Action item
Reproduce the section of the listing that begins at the line containing "The picture shows: InN" and finishes at the line containing "Interpret the plot.". Include both end lines and nothing beyond them.

Data excerpts
· · ·
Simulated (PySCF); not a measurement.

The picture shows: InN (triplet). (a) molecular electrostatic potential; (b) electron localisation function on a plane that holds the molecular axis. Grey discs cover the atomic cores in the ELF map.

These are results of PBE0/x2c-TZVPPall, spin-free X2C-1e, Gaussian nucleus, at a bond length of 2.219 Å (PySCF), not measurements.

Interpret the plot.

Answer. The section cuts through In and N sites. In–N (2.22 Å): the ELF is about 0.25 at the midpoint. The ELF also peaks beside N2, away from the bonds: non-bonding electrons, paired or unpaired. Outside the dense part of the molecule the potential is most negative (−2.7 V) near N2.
· · ·

Expected answer
The picture shows: InN (triplet). (a) molecular electrostatic potential; (b) electron localisation function on a plane that holds the molecular axis. Grey discs cover the atomic cores in the ELF map.

These are results of PBE0/x2c-TZVPPall, spin-free X2C-1e, Gaussian nucleus, at a bond length of 2.219 Å (PySCF), not measurements.

Interpret the plot.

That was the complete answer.